DATA PROVIDED
%%

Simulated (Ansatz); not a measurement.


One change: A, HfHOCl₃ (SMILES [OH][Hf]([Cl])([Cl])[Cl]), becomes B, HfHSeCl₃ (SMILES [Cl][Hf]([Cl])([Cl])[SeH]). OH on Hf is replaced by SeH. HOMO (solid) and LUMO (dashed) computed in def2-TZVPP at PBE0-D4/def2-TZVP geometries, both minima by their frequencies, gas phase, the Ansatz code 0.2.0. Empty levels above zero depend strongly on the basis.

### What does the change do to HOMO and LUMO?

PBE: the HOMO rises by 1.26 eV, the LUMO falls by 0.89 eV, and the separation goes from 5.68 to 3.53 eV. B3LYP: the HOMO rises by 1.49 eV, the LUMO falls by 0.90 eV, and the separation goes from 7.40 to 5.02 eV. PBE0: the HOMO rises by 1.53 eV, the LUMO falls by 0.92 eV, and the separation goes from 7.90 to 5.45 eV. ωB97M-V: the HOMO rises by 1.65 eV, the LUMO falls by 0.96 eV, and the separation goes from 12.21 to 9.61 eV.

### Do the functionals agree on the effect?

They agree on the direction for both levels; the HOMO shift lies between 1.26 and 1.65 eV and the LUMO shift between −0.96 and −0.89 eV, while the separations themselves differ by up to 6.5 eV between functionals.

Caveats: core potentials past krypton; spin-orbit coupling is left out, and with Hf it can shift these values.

%%

ACTION ITEM
Copy out only the lines of the records above from the one with "### Do the functionals agree on the effect?" through the one with "They agree on", exactly as they stand, both included.

EXERCISE RESULT
### Do the functionals agree on the effect?

They agree on the direction for both levels; the HOMO shift lies between 1.26 and 1.65 eV and the LUMO shift between −0.96 and −0.89 eV, while the separations themselves differ by up to 6.5 eV between functionals.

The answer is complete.